#### Data extract:
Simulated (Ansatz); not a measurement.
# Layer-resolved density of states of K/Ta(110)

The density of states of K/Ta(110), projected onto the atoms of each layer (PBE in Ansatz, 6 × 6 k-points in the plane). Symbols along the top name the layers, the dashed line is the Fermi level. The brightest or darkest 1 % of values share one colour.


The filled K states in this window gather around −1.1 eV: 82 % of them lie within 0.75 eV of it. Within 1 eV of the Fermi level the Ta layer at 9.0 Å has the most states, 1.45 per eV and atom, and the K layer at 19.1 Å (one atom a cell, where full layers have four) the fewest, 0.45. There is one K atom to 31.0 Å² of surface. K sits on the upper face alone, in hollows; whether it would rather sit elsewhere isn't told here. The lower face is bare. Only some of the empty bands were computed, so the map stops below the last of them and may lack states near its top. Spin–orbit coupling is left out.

#### Requirement:
Emit an exact copy of the lines spanning the start of the records to the line containing "The density of", inclusive, and no other output.

#### Response area:
Simulated (Ansatz); not a measurement.
# Layer-resolved density of states of K/Ta(110)

The density of states of K/Ta(110), projected onto the atoms of each layer (PBE in Ansatz, 6 × 6 k-points in the plane). Symbols along the top name the layers, the dashed line is the Fermi level. The brightest or darkest 1 % of values share one colour.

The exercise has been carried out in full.